── Material provided

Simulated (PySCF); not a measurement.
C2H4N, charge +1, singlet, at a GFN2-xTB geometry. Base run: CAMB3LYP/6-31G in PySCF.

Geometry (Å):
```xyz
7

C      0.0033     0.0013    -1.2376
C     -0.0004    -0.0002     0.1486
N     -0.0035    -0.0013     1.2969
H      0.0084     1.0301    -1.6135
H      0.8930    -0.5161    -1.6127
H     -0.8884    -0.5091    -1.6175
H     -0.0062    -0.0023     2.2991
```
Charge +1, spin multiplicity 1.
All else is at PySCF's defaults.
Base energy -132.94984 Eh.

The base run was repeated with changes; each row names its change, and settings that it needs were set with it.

────

→ **Work request**
Take the stretch of lines above from the one containing "C2H4N, charge +1, singlet, at" through the one containing "Base energy -132.94984 Eh." and repeat it exactly, adding no other line.

→ **Answer area**
C2H4N, charge +1, singlet, at a GFN2-xTB geometry. Base run: CAMB3LYP/6-31G in PySCF.

Geometry (Å):
```xyz
7

C      0.0033     0.0013    -1.2376
C     -0.0004    -0.0002     0.1486
N     -0.0035    -0.0013     1.2969
H      0.0084     1.0301    -1.6135
H      0.8930    -0.5161    -1.6127
H     -0.8884    -0.5091    -1.6175
H     -0.0062    -0.0023     2.2991
```
Charge +1, spin multiplicity 1.
All else is at PySCF's defaults.
Base energy -132.94984 Eh.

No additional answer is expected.